[EXCERPTED RECORDS]
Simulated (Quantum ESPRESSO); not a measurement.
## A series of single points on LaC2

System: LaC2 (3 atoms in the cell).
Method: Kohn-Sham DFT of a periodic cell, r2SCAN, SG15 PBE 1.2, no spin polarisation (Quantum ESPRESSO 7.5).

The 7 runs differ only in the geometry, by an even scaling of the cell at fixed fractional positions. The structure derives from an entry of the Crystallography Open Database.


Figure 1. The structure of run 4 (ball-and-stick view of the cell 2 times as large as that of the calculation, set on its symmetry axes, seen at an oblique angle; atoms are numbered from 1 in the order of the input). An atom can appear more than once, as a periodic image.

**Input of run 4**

[WORK ORDER] Print exactly the lines of the listing above starting at the line containing "The 7 runs differ" and ending at the line containing "Figure 1. The", both included.

[WRITTEN ANSWER]
The 7 runs differ only in the geometry, by an even scaling of the cell at fixed fractional positions. The structure derives from an entry of the Crystallography Open Database.


Figure 1. The structure of run 4 (ball-and-stick view of the cell 2 times as large as that of the calculation, set on its symmetry axes, seen at an oblique angle; atoms are numbered from 1 in the order of the input). An atom can appear more than once, as a periodic image.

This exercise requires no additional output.